WORK TASK. Transcribe the records in full, keeping every character as it is.

DATASET ENTRIES.
==============================

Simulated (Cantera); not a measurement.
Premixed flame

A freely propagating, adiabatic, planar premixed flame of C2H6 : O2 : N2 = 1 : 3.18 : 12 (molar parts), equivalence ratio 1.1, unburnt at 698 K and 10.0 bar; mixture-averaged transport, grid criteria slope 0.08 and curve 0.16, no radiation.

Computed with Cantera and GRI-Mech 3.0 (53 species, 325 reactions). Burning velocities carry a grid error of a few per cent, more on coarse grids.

==============================

EXERCISE ANSWER.
Simulated (Cantera); not a measurement.
Premixed flame

A freely propagating, adiabatic, planar premixed flame of C2H6 : O2 : N2 = 1 : 3.18 : 12 (molar parts), equivalence ratio 1.1, unburnt at 698 K and 10.0 bar; mixture-averaged transport, grid criteria slope 0.08 and curve 0.16, no radiation.

Computed with Cantera and GRI-Mech 3.0 (53 species, 325 reactions). Burning velocities carry a grid error of a few per cent, more on coarse grids.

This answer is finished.